> **DATASET CONTENT**:
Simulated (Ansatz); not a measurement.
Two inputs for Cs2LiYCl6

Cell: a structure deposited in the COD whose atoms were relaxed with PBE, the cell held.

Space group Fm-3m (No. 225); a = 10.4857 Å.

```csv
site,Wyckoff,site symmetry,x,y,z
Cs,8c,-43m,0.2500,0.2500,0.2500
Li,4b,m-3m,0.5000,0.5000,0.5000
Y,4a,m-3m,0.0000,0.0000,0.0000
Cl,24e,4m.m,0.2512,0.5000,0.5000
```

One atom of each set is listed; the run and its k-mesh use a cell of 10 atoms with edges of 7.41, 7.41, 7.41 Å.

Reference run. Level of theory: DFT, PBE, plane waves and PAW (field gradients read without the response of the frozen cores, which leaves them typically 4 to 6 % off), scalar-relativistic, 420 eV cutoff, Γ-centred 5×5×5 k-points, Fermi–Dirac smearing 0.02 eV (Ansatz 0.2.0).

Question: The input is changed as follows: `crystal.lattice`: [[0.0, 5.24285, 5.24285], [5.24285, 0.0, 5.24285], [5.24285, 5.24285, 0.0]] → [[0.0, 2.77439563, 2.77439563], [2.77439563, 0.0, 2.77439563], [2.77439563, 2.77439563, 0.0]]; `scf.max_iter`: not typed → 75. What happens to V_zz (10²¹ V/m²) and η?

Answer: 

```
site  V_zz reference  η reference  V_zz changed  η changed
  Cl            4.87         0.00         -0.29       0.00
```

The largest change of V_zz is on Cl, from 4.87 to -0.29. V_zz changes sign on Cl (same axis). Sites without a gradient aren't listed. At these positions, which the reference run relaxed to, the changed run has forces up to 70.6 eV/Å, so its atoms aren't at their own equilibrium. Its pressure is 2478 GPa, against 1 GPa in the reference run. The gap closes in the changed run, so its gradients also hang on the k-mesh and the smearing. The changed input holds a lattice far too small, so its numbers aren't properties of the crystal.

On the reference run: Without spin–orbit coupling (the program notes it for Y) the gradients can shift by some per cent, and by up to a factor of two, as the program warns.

> **EXERCISE**:
Set down exactly the lines of the data above, beginning with the line that has "Cell: a structure" and ending with the line that has "The largest change", and no others.

> **EXERCISE RESULT**:
Cell: a structure deposited in the COD whose atoms were relaxed with PBE, the cell held.

Space group Fm-3m (No. 225); a = 10.4857 Å.

```csv
site,Wyckoff,site symmetry,x,y,z
Cs,8c,-43m,0.2500,0.2500,0.2500
Li,4b,m-3m,0.5000,0.5000,0.5000
Y,4a,m-3m,0.0000,0.0000,0.0000
Cl,24e,4m.m,0.2512,0.5000,0.5000
```

One atom of each set is listed; the run and its k-mesh use a cell of 10 atoms with edges of 7.41, 7.41, 7.41 Å.

Reference run. Level of theory: DFT, PBE, plane waves and PAW (field gradients read without the response of the frozen cores, which leaves them typically 4 to 6 % off), scalar-relativistic, 420 eV cutoff, Γ-centred 5×5×5 k-points, Fermi–Dirac smearing 0.02 eV (Ansatz 0.2.0).

Question: The input is changed as follows: `crystal.lattice`: [[0.0, 5.24285, 5.24285], [5.24285, 0.0, 5.24285], [5.24285, 5.24285, 0.0]] → [[0.0, 2.77439563, 2.77439563], [2.77439563, 0.0, 2.77439563], [2.77439563, 2.77439563, 0.0]]; `scf.max_iter`: not typed → 75. What happens to V_zz (10²¹ V/m²) and η?

Answer: 

```
site  V_zz reference  η reference  V_zz changed  η changed
  Cl            4.87         0.00         -0.29       0.00
```

The largest change of V_zz is on Cl, from 4.87 to -0.29. V_zz changes sign on Cl (same axis). Sites without a gradient aren't listed. At these positions, which the reference run relaxed to, the changed run has forces up to 70.6 eV/Å, so its atoms aren't at their own equilibrium. Its pressure is 2478 GPa, against 1 GPa in the reference run. The gap closes in the changed run, so its gradients also hang on the k-mesh and the smearing. The changed input holds a lattice far too small, so its numbers aren't properties of the crystal.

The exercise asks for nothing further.